━━ Information given ━━

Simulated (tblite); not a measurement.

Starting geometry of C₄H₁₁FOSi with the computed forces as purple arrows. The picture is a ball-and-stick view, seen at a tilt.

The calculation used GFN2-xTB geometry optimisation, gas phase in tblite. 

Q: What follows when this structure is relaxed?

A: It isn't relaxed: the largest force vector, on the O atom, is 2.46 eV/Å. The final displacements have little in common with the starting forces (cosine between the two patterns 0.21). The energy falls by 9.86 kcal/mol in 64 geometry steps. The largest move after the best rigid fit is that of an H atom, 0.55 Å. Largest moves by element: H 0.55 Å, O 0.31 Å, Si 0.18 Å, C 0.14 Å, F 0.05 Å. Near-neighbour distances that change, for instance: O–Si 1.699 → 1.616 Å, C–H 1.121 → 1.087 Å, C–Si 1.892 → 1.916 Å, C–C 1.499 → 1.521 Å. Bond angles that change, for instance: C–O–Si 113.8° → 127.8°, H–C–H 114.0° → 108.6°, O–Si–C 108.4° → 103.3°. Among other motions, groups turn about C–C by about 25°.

━━━

- _Work task_: The response must consist of the lines above, from the first one through the line containing "The calculation used", reproduced exactly.

- _Exercise response_:
Simulated (tblite); not a measurement.

Starting geometry of C₄H₁₁FOSi with the computed forces as purple arrows. The picture is a ball-and-stick view, seen at a tilt.

The calculation used GFN2-xTB geometry optimisation, gas phase in tblite. 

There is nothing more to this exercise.